━━━ DATA UNDER STUDY
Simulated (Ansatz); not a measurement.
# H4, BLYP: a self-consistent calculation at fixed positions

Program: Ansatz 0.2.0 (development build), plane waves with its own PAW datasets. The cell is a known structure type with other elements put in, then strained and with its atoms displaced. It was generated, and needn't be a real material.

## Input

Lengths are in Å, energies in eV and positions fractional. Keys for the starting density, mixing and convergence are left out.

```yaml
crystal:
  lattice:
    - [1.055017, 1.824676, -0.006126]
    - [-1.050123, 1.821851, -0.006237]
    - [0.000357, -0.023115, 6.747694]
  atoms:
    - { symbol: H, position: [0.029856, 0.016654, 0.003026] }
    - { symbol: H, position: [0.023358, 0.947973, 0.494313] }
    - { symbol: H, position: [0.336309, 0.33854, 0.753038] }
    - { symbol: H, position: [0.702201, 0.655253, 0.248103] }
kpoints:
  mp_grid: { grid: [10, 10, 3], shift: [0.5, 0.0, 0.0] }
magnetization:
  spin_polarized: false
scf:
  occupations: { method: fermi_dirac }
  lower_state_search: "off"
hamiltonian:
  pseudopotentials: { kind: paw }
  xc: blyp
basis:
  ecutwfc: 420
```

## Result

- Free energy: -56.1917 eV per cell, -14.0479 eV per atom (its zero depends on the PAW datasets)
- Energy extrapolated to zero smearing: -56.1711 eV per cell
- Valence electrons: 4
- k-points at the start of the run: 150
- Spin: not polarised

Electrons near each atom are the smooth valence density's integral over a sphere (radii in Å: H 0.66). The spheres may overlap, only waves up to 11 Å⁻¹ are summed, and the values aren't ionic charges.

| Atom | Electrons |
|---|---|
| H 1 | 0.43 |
━━━━━━

#### [BRIEF]
Word for word, write out every line of the listing.

#### [RESULT]
Simulated (Ansatz); not a measurement.
# H4, BLYP: a self-consistent calculation at fixed positions

Program: Ansatz 0.2.0 (development build), plane waves with its own PAW datasets. The cell is a known structure type with other elements put in, then strained and with its atoms displaced. It was generated, and needn't be a real material.

## Input

Lengths are in Å, energies in eV and positions fractional. Keys for the starting density, mixing and convergence are left out.

```yaml
crystal:
  lattice:
    - [1.055017, 1.824676, -0.006126]
    - [-1.050123, 1.821851, -0.006237]
    - [0.000357, -0.023115, 6.747694]
  atoms:
    - { symbol: H, position: [0.029856, 0.016654, 0.003026] }
    - { symbol: H, position: [0.023358, 0.947973, 0.494313] }
    - { symbol: H, position: [0.336309, 0.33854, 0.753038] }
    - { symbol: H, position: [0.702201, 0.655253, 0.248103] }
kpoints:
  mp_grid: { grid: [10, 10, 3], shift: [0.5, 0.0, 0.0] }
magnetization:
  spin_polarized: false
scf:
  occupations: { method: fermi_dirac }
  lower_state_search: "off"
hamiltonian:
  pseudopotentials: { kind: paw }
  xc: blyp
basis:
  ecutwfc: 420
```

## Result

- Free energy: -56.1917 eV per cell, -14.0479 eV per atom (its zero depends on the PAW datasets)
- Energy extrapolated to zero smearing: -56.1711 eV per cell
- Valence electrons: 4
- k-points at the start of the run: 150
- Spin: not polarised

Electrons near each atom are the smooth valence density's integral over a sphere (radii in Å: H 0.66). The spheres may overlap, only waves up to 11 Å⁻¹ are summed, and the values aren't ionic charges.

| Atom | Electrons |
|---|---|
| H 1 | 0.43 |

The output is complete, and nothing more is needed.